- INFORMATION SHOWN:
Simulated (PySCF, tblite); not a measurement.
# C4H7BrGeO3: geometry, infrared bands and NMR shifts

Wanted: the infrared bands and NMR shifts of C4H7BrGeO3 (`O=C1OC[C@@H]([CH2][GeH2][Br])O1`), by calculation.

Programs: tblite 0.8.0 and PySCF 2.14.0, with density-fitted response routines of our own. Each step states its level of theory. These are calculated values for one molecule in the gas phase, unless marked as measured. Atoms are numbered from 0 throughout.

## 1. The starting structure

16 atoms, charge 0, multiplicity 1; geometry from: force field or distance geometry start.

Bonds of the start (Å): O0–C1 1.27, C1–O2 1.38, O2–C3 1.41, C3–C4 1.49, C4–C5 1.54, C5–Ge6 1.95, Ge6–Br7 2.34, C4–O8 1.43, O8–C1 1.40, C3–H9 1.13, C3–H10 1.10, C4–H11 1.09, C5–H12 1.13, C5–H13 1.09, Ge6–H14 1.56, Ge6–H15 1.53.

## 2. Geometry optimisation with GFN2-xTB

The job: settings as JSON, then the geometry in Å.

- BRIEF: In the listing above, please print only the lines from the first one to the line where "## 2. Geometry optimisation with GFN2-xTB" appears, exactly as written, both of those lines included.

- ANSWER SPACE:
Simulated (PySCF, tblite); not a measurement.
# C4H7BrGeO3: geometry, infrared bands and NMR shifts

Wanted: the infrared bands and NMR shifts of C4H7BrGeO3 (`O=C1OC[C@@H]([CH2][GeH2][Br])O1`), by calculation.

Programs: tblite 0.8.0 and PySCF 2.14.0, with density-fitted response routines of our own. Each step states its level of theory. These are calculated values for one molecule in the gas phase, unless marked as measured. Atoms are numbered from 0 throughout.

## 1. The starting structure

16 atoms, charge 0, multiplicity 1; geometry from: force field or distance geometry start.

Bonds of the start (Å): O0–C1 1.27, C1–O2 1.38, O2–C3 1.41, C3–C4 1.49, C4–C5 1.54, C5–Ge6 1.95, Ge6–Br7 2.34, C4–O8 1.43, O8–C1 1.40, C3–H9 1.13, C3–H10 1.10, C4–H11 1.09, C5–H12 1.13, C5–H13 1.09, Ge6–H14 1.56, Ge6–H15 1.53.

## 2. Geometry optimisation with GFN2-xTB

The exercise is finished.